# # #
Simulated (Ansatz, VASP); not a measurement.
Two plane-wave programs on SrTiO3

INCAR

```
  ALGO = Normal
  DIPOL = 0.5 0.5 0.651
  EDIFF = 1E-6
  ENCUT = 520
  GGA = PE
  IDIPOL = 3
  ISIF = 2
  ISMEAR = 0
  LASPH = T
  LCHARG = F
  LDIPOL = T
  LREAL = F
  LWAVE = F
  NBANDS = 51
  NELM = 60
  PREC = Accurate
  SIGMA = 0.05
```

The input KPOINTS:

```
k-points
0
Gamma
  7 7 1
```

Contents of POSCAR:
# # #

▶ Task item:
Exactly reproduce every line found in the records.

▶ Written reply:
Simulated (Ansatz, VASP); not a measurement.
Two plane-wave programs on SrTiO3

INCAR

```
  ALGO = Normal
  DIPOL = 0.5 0.5 0.651
  EDIFF = 1E-6
  ENCUT = 520
  GGA = PE
  IDIPOL = 3
  ISIF = 2
  ISMEAR = 0
  LASPH = T
  LCHARG = F
  LDIPOL = T
  LREAL = F
  LWAVE = F
  NBANDS = 51
  NELM = 60
  PREC = Accurate
  SIGMA = 0.05
```

The input KPOINTS:

```
k-points
0
Gamma
  7 7 1
```

Contents of POSCAR:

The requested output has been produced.